Extracted material ::
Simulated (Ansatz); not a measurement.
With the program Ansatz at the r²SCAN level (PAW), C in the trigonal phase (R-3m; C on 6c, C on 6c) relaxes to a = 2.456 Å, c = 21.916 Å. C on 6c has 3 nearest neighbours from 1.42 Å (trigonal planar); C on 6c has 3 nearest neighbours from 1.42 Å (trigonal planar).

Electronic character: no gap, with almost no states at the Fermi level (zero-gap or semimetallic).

Exercise :: Copy out the material above in full so that every line matches the original.

Exercise answer ::
Simulated (Ansatz); not a measurement.
With the program Ansatz at the r²SCAN level (PAW), C in the trigonal phase (R-3m; C on 6c, C on 6c) relaxes to a = 2.456 Å, c = 21.916 Å. C on 6c has 3 nearest neighbours from 1.42 Å (trigonal planar); C on 6c has 3 nearest neighbours from 1.42 Å (trigonal planar).

Electronic character: no gap, with almost no states at the Fermi level (zero-gap or semimetallic).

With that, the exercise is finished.